------
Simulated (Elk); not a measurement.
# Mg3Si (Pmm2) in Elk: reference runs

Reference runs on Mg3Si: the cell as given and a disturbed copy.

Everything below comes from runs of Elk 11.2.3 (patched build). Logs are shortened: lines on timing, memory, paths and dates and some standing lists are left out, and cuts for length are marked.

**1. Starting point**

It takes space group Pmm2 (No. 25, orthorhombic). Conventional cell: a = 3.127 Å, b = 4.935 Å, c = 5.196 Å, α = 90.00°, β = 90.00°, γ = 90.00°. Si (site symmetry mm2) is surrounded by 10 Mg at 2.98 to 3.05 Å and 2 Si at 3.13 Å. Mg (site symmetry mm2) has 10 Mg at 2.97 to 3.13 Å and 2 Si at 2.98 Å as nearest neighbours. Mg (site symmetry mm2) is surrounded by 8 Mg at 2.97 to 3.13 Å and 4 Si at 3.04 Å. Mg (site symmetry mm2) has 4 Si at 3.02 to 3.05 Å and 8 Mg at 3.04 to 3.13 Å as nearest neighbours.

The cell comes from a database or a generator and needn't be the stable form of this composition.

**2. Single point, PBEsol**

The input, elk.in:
------

ACTIVITY:
The answer is the run of lines above from the line containing "Everything below comes" through the line containing "Single point, PBEsol**", copied exactly and alone.

SOLUTION:
Everything below comes from runs of Elk 11.2.3 (patched build). Logs are shortened: lines on timing, memory, paths and dates and some standing lists are left out, and cuts for length are marked.

**1. Starting point**

It takes space group Pmm2 (No. 25, orthorhombic). Conventional cell: a = 3.127 Å, b = 4.935 Å, c = 5.196 Å, α = 90.00°, β = 90.00°, γ = 90.00°. Si (site symmetry mm2) is surrounded by 10 Mg at 2.98 to 3.05 Å and 2 Si at 3.13 Å. Mg (site symmetry mm2) has 10 Mg at 2.97 to 3.13 Å and 2 Si at 2.98 Å as nearest neighbours. Mg (site symmetry mm2) is surrounded by 8 Mg at 2.97 to 3.13 Å and 4 Si at 3.04 Å. Mg (site symmetry mm2) has 4 Si at 3.02 to 3.05 Å and 8 Mg at 3.04 to 3.13 Å as nearest neighbours.

The cell comes from a database or a generator and needn't be the stable form of this composition.

**2. Single point, PBEsol**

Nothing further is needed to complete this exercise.